■ WORK ITEM
Print all of the data exactly as written.

■ RECORD SET

= Beginning of Section =

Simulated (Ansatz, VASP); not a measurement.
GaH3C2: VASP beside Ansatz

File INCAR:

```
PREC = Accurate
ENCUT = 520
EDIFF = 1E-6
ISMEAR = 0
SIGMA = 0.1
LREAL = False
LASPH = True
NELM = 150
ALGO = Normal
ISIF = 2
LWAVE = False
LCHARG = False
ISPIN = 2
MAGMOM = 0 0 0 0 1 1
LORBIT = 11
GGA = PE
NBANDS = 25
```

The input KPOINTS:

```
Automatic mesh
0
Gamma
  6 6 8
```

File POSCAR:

= End of Section =

■ WRITTEN RESPONSE
Simulated (Ansatz, VASP); not a measurement.
GaH3C2: VASP beside Ansatz

File INCAR:

```
PREC = Accurate
ENCUT = 520
EDIFF = 1E-6
ISMEAR = 0
SIGMA = 0.1
LREAL = False
LASPH = True
NELM = 150
ALGO = Normal
ISIF = 2
LWAVE = False
LCHARG = False
ISPIN = 2
MAGMOM = 0 0 0 0 1 1
LORBIT = 11
GGA = PE
NBANDS = 25
```

The input KPOINTS:

```
Automatic mesh
0
Gamma
  6 6 8
```

File POSCAR:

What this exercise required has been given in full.